-------- Given information
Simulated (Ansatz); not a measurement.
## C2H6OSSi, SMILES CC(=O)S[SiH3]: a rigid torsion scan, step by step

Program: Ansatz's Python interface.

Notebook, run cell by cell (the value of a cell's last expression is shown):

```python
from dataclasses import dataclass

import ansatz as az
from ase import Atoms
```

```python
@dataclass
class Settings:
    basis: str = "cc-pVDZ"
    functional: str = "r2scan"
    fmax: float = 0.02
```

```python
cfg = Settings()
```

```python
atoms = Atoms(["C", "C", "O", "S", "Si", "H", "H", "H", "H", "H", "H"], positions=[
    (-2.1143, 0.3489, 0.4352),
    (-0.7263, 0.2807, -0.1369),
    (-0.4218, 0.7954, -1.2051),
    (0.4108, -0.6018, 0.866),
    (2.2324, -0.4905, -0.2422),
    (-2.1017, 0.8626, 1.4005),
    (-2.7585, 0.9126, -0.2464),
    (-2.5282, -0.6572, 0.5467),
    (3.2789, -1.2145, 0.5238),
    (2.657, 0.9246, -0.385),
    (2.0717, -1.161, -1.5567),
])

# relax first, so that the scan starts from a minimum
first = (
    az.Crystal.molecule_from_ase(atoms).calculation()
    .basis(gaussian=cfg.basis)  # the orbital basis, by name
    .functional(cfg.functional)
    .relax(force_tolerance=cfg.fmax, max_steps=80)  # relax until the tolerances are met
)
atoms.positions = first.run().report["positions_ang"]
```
----------------

Exercise: Each and every entry needs to be repeated exactly.

Task response:
Simulated (Ansatz); not a measurement.
## C2H6OSSi, SMILES CC(=O)S[SiH3]: a rigid torsion scan, step by step

Program: Ansatz's Python interface.

Notebook, run cell by cell (the value of a cell's last expression is shown):

```python
from dataclasses import dataclass

import ansatz as az
from ase import Atoms
```

```python
@dataclass
class Settings:
    basis: str = "cc-pVDZ"
    functional: str = "r2scan"
    fmax: float = 0.02
```

```python
cfg = Settings()
```

```python
atoms = Atoms(["C", "C", "O", "S", "Si", "H", "H", "H", "H", "H", "H"], positions=[
    (-2.1143, 0.3489, 0.4352),
    (-0.7263, 0.2807, -0.1369),
    (-0.4218, 0.7954, -1.2051),
    (0.4108, -0.6018, 0.866),
    (2.2324, -0.4905, -0.2422),
    (-2.1017, 0.8626, 1.4005),
    (-2.7585, 0.9126, -0.2464),
    (-2.5282, -0.6572, 0.5467),
    (3.2789, -1.2145, 0.5238),
    (2.657, 0.9246, -0.385),
    (2.0717, -1.161, -1.5567),
])

# relax first, so that the scan starts from a minimum
first = (
    az.Crystal.molecule_from_ase(atoms).calculation()
    .basis(gaussian=cfg.basis)  # the orbital basis, by name
    .functional(cfg.functional)
    .relax(force_tolerance=cfg.fmax, max_steps=80)  # relax until the tolerances are met
)
atoms.positions = first.run().report["positions_ang"]
```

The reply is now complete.